**Activity**.
The records that follow should be retyped word for word.

**** Supplied data

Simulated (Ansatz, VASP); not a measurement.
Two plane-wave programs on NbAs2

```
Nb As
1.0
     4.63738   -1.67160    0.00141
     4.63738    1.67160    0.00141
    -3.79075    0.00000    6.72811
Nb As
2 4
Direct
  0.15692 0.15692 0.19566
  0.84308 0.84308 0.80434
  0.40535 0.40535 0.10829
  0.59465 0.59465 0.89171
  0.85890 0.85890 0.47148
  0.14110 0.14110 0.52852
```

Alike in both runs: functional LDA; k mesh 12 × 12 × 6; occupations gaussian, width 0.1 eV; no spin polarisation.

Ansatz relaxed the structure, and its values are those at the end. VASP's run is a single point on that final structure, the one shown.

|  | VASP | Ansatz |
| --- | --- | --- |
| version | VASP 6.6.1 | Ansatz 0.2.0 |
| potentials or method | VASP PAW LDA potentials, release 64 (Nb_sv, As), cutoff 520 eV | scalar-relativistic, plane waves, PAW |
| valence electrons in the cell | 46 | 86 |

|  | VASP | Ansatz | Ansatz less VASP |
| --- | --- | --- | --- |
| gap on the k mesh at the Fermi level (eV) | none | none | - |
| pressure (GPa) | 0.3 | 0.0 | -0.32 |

********

**Written answer**.
Simulated (Ansatz, VASP); not a measurement.
Two plane-wave programs on NbAs2

```
Nb As
1.0
     4.63738   -1.67160    0.00141
     4.63738    1.67160    0.00141
    -3.79075    0.00000    6.72811
Nb As
2 4
Direct
  0.15692 0.15692 0.19566
  0.84308 0.84308 0.80434
  0.40535 0.40535 0.10829
  0.59465 0.59465 0.89171
  0.85890 0.85890 0.47148
  0.14110 0.14110 0.52852
```

Alike in both runs: functional LDA; k mesh 12 × 12 × 6; occupations gaussian, width 0.1 eV; no spin polarisation.

Ansatz relaxed the structure, and its values are those at the end. VASP's run is a single point on that final structure, the one shown.

|  | VASP | Ansatz |
| --- | --- | --- |
| version | VASP 6.6.1 | Ansatz 0.2.0 |
| potentials or method | VASP PAW LDA potentials, release 64 (Nb_sv, As), cutoff 520 eV | scalar-relativistic, plane waves, PAW |
| valence electrons in the cell | 46 | 86 |

|  | VASP | Ansatz | Ansatz less VASP |
| --- | --- | --- | --- |
| gap on the k mesh at the Fermi level (eV) | none | none | - |
| pressure (GPa) | 0.3 | 0.0 | -0.32 |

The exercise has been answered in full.